__WORK INSTRUCTION__
A line below contains "spin polarisation |", and a later one contains "Task: Estimate the wall time of this run.". Repeat both, with every line between them, exactly.

---- RECORDS SUPPLIED
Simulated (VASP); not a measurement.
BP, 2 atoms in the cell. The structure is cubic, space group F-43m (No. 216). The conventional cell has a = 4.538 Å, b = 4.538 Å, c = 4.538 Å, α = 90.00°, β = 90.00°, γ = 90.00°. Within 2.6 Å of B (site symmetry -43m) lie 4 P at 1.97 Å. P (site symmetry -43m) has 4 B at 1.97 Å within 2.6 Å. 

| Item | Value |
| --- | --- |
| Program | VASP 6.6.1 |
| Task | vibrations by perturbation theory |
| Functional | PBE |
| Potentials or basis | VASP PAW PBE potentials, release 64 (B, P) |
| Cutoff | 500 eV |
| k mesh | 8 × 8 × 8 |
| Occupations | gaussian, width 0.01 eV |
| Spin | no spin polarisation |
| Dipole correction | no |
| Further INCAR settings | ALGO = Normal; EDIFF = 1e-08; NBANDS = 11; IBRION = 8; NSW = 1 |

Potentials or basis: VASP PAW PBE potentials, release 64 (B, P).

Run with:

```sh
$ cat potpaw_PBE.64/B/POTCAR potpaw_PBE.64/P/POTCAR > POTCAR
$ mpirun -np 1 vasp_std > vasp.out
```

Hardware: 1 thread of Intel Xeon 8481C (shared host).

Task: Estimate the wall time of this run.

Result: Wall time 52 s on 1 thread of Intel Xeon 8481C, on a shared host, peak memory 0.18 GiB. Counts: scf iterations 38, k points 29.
--------

__WRITTEN ANSWER__
| Spin | no spin polarisation |
| Dipole correction | no |
| Further INCAR settings | ALGO = Normal; EDIFF = 1e-08; NBANDS = 11; IBRION = 8; NSW = 1 |

Potentials or basis: VASP PAW PBE potentials, release 64 (B, P).

Run with:

```sh
$ cat potpaw_PBE.64/B/POTCAR potpaw_PBE.64/P/POTCAR > POTCAR
$ mpirun -np 1 vasp_std > vasp.out
```

Hardware: 1 thread of Intel Xeon 8481C (shared host).

Task: Estimate the wall time of this run.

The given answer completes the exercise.